====== Dataset records ======

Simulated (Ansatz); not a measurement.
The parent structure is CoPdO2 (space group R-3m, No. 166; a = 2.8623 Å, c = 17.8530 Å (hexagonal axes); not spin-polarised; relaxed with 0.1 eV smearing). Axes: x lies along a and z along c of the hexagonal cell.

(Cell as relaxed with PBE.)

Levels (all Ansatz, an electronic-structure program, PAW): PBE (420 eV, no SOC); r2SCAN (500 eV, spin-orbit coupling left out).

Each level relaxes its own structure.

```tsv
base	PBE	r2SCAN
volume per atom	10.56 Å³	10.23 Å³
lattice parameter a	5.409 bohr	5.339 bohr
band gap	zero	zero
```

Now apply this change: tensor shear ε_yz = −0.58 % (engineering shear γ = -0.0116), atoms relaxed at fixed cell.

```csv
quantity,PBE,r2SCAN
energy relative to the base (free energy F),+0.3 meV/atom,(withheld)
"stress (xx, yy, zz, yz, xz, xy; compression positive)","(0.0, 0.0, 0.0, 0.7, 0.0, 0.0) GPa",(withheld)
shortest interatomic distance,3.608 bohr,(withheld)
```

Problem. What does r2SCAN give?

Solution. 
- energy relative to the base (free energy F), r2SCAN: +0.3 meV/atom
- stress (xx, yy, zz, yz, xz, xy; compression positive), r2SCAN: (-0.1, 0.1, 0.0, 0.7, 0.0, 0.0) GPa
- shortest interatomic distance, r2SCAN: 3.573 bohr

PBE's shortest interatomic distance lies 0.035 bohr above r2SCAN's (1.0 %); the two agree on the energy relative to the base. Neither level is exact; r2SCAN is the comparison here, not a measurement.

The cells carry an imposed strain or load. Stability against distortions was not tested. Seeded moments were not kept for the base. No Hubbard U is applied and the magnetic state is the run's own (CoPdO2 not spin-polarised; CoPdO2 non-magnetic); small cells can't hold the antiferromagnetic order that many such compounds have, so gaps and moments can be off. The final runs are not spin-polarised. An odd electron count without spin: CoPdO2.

======

# Work request
Using the listing above, copy exactly the line that contains "- shortest interatomic", the line that contains "PBE's shortest interatomic", and each line that falls between them.

# Response area
- shortest interatomic distance, r2SCAN: 3.573 bohr

PBE's shortest interatomic distance lies 0.035 bohr above r2SCAN's (1.0 %); the two agree on the energy relative to the base. Neither level is exact; r2SCAN is the comparison here, not a measurement.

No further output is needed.